> EXTRACTED ENTRIES
-*-*-

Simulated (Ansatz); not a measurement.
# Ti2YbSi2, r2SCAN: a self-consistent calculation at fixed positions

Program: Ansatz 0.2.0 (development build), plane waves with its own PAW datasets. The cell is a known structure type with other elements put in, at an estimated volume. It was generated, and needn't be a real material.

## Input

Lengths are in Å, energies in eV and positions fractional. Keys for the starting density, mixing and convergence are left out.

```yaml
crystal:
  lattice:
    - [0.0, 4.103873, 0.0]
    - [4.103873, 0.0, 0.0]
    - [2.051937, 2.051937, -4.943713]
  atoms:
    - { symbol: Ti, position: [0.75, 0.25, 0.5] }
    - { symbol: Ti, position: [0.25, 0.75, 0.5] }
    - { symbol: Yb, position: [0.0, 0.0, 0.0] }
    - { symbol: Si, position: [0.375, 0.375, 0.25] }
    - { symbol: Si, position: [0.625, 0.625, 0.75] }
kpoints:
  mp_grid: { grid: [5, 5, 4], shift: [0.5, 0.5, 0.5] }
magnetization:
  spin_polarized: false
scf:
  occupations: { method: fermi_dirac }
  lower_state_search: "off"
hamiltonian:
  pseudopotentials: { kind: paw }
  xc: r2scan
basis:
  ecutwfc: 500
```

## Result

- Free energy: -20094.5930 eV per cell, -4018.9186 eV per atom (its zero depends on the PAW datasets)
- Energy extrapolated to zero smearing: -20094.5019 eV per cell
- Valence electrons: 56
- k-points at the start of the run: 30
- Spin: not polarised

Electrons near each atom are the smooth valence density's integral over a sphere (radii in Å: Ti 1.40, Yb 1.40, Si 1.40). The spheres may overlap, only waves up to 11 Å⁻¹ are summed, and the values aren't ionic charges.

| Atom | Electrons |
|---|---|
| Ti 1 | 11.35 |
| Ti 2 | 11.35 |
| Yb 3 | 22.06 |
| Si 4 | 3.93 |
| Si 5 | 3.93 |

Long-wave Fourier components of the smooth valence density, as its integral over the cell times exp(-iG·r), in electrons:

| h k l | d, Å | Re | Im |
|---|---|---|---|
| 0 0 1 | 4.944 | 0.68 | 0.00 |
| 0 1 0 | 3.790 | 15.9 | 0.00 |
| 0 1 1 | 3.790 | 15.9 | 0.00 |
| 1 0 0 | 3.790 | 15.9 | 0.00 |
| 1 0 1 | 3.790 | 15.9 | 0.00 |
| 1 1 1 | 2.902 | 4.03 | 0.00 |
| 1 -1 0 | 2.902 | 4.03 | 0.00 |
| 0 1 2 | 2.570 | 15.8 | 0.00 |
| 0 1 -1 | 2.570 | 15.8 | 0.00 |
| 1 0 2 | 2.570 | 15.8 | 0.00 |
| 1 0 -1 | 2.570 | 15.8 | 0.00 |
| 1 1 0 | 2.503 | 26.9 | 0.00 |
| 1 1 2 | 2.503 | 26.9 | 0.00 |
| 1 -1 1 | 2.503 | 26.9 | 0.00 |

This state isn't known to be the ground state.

-*-*-

> WORK INSTRUCTION
Your task is to reproduce the entries exactly, starting at the first line and ending with the line containing "Si 5 | 3.93 |".

> ANSWER SPACE
Simulated (Ansatz); not a measurement.
# Ti2YbSi2, r2SCAN: a self-consistent calculation at fixed positions

Program: Ansatz 0.2.0 (development build), plane waves with its own PAW datasets. The cell is a known structure type with other elements put in, at an estimated volume. It was generated, and needn't be a real material.

## Input

Lengths are in Å, energies in eV and positions fractional. Keys for the starting density, mixing and convergence are left out.

```yaml
crystal:
  lattice:
    - [0.0, 4.103873, 0.0]
    - [4.103873, 0.0, 0.0]
    - [2.051937, 2.051937, -4.943713]
  atoms:
    - { symbol: Ti, position: [0.75, 0.25, 0.5] }
    - { symbol: Ti, position: [0.25, 0.75, 0.5] }
    - { symbol: Yb, position: [0.0, 0.0, 0.0] }
    - { symbol: Si, position: [0.375, 0.375, 0.25] }
    - { symbol: Si, position: [0.625, 0.625, 0.75] }
kpoints:
  mp_grid: { grid: [5, 5, 4], shift: [0.5, 0.5, 0.5] }
magnetization:
  spin_polarized: false
scf:
  occupations: { method: fermi_dirac }
  lower_state_search: "off"
hamiltonian:
  pseudopotentials: { kind: paw }
  xc: r2scan
basis:
  ecutwfc: 500
```

## Result

- Free energy: -20094.5930 eV per cell, -4018.9186 eV per atom (its zero depends on the PAW datasets)
- Energy extrapolated to zero smearing: -20094.5019 eV per cell
- Valence electrons: 56
- k-points at the start of the run: 30
- Spin: not polarised

Electrons near each atom are the smooth valence density's integral over a sphere (radii in Å: Ti 1.40, Yb 1.40, Si 1.40). The spheres may overlap, only waves up to 11 Å⁻¹ are summed, and the values aren't ionic charges.

| Atom | Electrons |
|---|---|
| Ti 1 | 11.35 |
| Ti 2 | 11.35 |
| Yb 3 | 22.06 |
| Si 4 | 3.93 |
| Si 5 | 3.93 |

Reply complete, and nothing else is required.